WORK TASK: In the listing below, the lines from the first through the one with "The cut or typed" are to be copied word for word.

MATERIAL PROVIDED:
_ _ _

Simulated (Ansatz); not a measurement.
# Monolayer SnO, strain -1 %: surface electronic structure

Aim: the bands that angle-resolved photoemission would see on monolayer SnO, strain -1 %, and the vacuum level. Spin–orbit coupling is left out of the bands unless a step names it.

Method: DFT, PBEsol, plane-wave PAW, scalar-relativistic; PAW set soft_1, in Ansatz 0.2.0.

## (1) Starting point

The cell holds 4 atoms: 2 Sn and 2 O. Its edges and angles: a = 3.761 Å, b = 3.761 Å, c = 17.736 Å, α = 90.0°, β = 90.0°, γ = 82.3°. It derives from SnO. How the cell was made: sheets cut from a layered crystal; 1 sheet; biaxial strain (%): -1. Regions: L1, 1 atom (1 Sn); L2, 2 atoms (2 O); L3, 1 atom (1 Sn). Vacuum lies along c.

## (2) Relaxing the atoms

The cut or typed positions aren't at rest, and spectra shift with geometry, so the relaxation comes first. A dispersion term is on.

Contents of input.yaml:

_ _ _

TASK RESULT:
Simulated (Ansatz); not a measurement.
# Monolayer SnO, strain -1 %: surface electronic structure

Aim: the bands that angle-resolved photoemission would see on monolayer SnO, strain -1 %, and the vacuum level. Spin–orbit coupling is left out of the bands unless a step names it.

Method: DFT, PBEsol, plane-wave PAW, scalar-relativistic; PAW set soft_1, in Ansatz 0.2.0.

## (1) Starting point

The cell holds 4 atoms: 2 Sn and 2 O. Its edges and angles: a = 3.761 Å, b = 3.761 Å, c = 17.736 Å, α = 90.0°, β = 90.0°, γ = 82.3°. It derives from SnO. How the cell was made: sheets cut from a layered crystal; 1 sheet; biaxial strain (%): -1. Regions: L1, 1 atom (1 Sn); L2, 2 atoms (2 O); L3, 1 atom (1 Sn). Vacuum lies along c.

## (2) Relaxing the atoms

The cut or typed positions aren't at rest, and spectra shift with geometry, so the relaxation comes first. A dispersion term is on.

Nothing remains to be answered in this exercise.